-- Exercise --
Repeat the data exactly as it stands.

-- Extracted entries --
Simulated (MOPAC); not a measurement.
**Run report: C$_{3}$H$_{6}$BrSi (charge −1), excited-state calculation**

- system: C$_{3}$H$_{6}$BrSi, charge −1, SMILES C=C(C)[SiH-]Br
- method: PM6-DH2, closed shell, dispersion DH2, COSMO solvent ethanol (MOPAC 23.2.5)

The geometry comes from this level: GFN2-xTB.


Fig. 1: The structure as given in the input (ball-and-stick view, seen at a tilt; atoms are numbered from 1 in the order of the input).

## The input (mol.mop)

-- Worked solution --
Simulated (MOPAC); not a measurement.
**Run report: C$_{3}$H$_{6}$BrSi (charge −1), excited-state calculation**

- system: C$_{3}$H$_{6}$BrSi, charge −1, SMILES C=C(C)[SiH-]Br
- method: PM6-DH2, closed shell, dispersion DH2, COSMO solvent ethanol (MOPAC 23.2.5)

The geometry comes from this level: GFN2-xTB.


Fig. 1: The structure as given in the input (ball-and-stick view, seen at a tilt; atoms are numbered from 1 in the order of the input).

## The input (mol.mop)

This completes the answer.